**Required action**.
Copy out each line from the start of the material below until the line with "Alike in both", that line included.

**Data extract**.
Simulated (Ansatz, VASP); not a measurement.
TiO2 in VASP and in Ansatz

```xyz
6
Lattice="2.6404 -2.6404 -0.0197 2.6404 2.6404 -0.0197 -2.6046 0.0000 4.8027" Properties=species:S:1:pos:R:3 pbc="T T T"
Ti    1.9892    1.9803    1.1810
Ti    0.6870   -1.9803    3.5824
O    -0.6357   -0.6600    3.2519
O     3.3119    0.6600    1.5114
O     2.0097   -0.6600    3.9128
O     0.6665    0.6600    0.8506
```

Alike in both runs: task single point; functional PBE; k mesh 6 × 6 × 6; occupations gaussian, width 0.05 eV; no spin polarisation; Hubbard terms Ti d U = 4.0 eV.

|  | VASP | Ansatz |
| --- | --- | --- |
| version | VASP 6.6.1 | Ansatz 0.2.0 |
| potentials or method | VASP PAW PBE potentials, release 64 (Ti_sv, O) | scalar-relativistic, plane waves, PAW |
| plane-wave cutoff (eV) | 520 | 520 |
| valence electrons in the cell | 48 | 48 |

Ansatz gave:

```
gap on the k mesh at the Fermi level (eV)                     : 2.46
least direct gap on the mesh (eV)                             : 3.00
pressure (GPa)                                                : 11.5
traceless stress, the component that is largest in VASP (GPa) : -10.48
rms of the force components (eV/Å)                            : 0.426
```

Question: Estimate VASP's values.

**Task response**.
Simulated (Ansatz, VASP); not a measurement.
TiO2 in VASP and in Ansatz

```xyz
6
Lattice="2.6404 -2.6404 -0.0197 2.6404 2.6404 -0.0197 -2.6046 0.0000 4.8027" Properties=species:S:1:pos:R:3 pbc="T T T"
Ti    1.9892    1.9803    1.1810
Ti    0.6870   -1.9803    3.5824
O    -0.6357   -0.6600    3.2519
O     3.3119    0.6600    1.5114
O     2.0097   -0.6600    3.9128
O     0.6665    0.6600    0.8506
```

Alike in both runs: task single point; functional PBE; k mesh 6 × 6 × 6; occupations gaussian, width 0.05 eV; no spin polarisation; Hubbard terms Ti d U = 4.0 eV.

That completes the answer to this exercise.